==========

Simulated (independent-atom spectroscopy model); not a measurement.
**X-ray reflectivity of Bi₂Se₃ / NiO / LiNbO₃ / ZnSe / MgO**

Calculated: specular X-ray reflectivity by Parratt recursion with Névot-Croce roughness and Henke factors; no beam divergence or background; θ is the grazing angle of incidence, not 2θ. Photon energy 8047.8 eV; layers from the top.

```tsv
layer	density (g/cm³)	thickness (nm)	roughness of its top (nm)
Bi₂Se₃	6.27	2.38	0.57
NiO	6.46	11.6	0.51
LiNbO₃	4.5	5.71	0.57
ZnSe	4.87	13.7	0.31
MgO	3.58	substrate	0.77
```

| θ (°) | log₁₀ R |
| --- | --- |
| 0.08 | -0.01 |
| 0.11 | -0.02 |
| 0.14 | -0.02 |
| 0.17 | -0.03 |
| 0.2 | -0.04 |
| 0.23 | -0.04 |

==========

- _Assigned task_
From the first line to the last, copy every record exactly.

- _Written reply_
Simulated (independent-atom spectroscopy model); not a measurement.
**X-ray reflectivity of Bi₂Se₃ / NiO / LiNbO₃ / ZnSe / MgO**

Calculated: specular X-ray reflectivity by Parratt recursion with Névot-Croce roughness and Henke factors; no beam divergence or background; θ is the grazing angle of incidence, not 2θ. Photon energy 8047.8 eV; layers from the top.

```tsv
layer	density (g/cm³)	thickness (nm)	roughness of its top (nm)
Bi₂Se₃	6.27	2.38	0.57
NiO	6.46	11.6	0.51
LiNbO₃	4.5	5.71	0.57
ZnSe	4.87	13.7	0.31
MgO	3.58	substrate	0.77
```

| θ (°) | log₁₀ R |
| --- | --- |
| 0.08 | -0.01 |
| 0.11 | -0.02 |
| 0.14 | -0.02 |
| 0.17 | -0.03 |
| 0.2 | -0.04 |
| 0.23 | -0.04 |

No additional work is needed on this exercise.